# Assigned task
Could you set down every record exactly as it appears?

(Excerpted data Opens)

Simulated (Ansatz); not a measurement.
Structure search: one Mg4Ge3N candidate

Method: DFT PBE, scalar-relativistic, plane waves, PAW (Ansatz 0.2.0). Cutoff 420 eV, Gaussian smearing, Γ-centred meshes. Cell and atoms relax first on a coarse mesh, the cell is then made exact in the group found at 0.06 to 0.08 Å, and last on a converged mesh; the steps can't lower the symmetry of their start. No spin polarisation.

(Excerpted data Closes)

# Written answer
Simulated (Ansatz); not a measurement.
Structure search: one Mg4Ge3N candidate

Method: DFT PBE, scalar-relativistic, plane waves, PAW (Ansatz 0.2.0). Cutoff 420 eV, Gaussian smearing, Γ-centred meshes. Cell and atoms relax first on a coarse mesh, the cell is then made exact in the group found at 0.06 to 0.08 Å, and last on a converged mesh; the steps can't lower the symmetry of their start. No spin polarisation.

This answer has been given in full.